▶ TASK ITEM: Your task is to transcribe the data in full.

────────────────

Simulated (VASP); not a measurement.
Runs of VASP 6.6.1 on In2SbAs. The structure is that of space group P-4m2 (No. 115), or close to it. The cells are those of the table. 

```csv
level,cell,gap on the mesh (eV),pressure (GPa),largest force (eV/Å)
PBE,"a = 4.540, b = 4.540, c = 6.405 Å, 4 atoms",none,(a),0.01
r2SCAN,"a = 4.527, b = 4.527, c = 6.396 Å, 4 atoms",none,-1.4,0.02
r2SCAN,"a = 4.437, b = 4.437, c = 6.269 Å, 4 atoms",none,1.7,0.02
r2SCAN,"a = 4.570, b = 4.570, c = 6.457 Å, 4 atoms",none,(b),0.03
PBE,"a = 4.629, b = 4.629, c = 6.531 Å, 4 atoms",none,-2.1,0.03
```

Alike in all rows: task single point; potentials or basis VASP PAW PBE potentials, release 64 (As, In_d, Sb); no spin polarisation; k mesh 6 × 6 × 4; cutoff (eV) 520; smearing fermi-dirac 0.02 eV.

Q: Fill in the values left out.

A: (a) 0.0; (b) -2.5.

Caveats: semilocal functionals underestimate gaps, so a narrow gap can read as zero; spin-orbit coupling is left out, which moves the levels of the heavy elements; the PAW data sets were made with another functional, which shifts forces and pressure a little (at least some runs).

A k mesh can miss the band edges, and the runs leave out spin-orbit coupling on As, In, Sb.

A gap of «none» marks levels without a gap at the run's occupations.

────────────────

▶ SOLUTION:
Simulated (VASP); not a measurement.
Runs of VASP 6.6.1 on In2SbAs. The structure is that of space group P-4m2 (No. 115), or close to it. The cells are those of the table. 

```csv
level,cell,gap on the mesh (eV),pressure (GPa),largest force (eV/Å)
PBE,"a = 4.540, b = 4.540, c = 6.405 Å, 4 atoms",none,(a),0.01
r2SCAN,"a = 4.527, b = 4.527, c = 6.396 Å, 4 atoms",none,-1.4,0.02
r2SCAN,"a = 4.437, b = 4.437, c = 6.269 Å, 4 atoms",none,1.7,0.02
r2SCAN,"a = 4.570, b = 4.570, c = 6.457 Å, 4 atoms",none,(b),0.03
PBE,"a = 4.629, b = 4.629, c = 6.531 Å, 4 atoms",none,-2.1,0.03
```

Alike in all rows: task single point; potentials or basis VASP PAW PBE potentials, release 64 (As, In_d, Sb); no spin polarisation; k mesh 6 × 6 × 4; cutoff (eV) 520; smearing fermi-dirac 0.02 eV.

Q: Fill in the values left out.

A: (a) 0.0; (b) -2.5.

Caveats: semilocal functionals underestimate gaps, so a narrow gap can read as zero; spin-orbit coupling is left out, which moves the levels of the heavy elements; the PAW data sets were made with another functional, which shifts forces and pressure a little (at least some runs).

A k mesh can miss the band edges, and the runs leave out spin-orbit coupling on As, In, Sb.

A gap of «none» marks levels without a gap at the run's occupations.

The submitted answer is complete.